Requirement
Word for word, return the lines from the start of the entries below through the line that has "### 2 Reference".

○ ○ ○ ○
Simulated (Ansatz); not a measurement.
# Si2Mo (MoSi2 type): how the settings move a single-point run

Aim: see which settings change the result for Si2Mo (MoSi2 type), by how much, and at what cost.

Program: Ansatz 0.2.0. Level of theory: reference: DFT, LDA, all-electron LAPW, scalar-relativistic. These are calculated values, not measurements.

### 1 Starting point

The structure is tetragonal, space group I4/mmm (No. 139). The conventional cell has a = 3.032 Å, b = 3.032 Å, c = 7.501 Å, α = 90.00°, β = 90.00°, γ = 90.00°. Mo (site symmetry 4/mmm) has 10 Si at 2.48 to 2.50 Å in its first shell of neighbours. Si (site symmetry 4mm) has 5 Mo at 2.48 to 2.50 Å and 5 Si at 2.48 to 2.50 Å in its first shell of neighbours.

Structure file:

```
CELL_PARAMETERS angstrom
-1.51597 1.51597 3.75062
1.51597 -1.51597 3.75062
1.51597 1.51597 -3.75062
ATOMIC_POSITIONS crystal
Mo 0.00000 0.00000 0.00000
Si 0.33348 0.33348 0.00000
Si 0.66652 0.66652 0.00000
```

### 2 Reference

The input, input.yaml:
○ ○ ○ ○

Answer section
Simulated (Ansatz); not a measurement.
# Si2Mo (MoSi2 type): how the settings move a single-point run

Aim: see which settings change the result for Si2Mo (MoSi2 type), by how much, and at what cost.

Program: Ansatz 0.2.0. Level of theory: reference: DFT, LDA, all-electron LAPW, scalar-relativistic. These are calculated values, not measurements.

### 1 Starting point

The structure is tetragonal, space group I4/mmm (No. 139). The conventional cell has a = 3.032 Å, b = 3.032 Å, c = 7.501 Å, α = 90.00°, β = 90.00°, γ = 90.00°. Mo (site symmetry 4/mmm) has 10 Si at 2.48 to 2.50 Å in its first shell of neighbours. Si (site symmetry 4mm) has 5 Mo at 2.48 to 2.50 Å and 5 Si at 2.48 to 2.50 Å in its first shell of neighbours.

Structure file:

```
CELL_PARAMETERS angstrom
-1.51597 1.51597 3.75062
1.51597 -1.51597 3.75062
1.51597 1.51597 -3.75062
ATOMIC_POSITIONS crystal
Mo 0.00000 0.00000 0.00000
Si 0.33348 0.33348 0.00000
Si 0.66652 0.66652 0.00000
```

### 2 Reference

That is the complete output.